RECORDED INFORMATION:
= Beginning of Section =
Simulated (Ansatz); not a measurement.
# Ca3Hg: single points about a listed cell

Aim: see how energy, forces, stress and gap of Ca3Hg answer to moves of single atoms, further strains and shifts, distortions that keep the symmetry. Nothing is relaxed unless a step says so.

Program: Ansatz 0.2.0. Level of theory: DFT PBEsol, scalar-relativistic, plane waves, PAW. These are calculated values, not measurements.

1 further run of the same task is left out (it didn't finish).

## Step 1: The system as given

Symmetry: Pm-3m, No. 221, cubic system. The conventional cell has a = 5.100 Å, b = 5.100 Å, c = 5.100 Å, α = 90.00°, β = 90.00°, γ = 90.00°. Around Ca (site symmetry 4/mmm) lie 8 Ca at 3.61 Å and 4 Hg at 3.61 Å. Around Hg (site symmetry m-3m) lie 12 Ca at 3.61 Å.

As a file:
= End of Section =

REQUIRED ACTION: Only the lines from the beginning of the material through the line with "Aim: see how" should appear in the answer, each copied exactly.

YOUR SOLUTION:
Simulated (Ansatz); not a measurement.
# Ca3Hg: single points about a listed cell

Aim: see how energy, forces, stress and gap of Ca3Hg answer to moves of single atoms, further strains and shifts, distortions that keep the symmetry. Nothing is relaxed unless a step says so.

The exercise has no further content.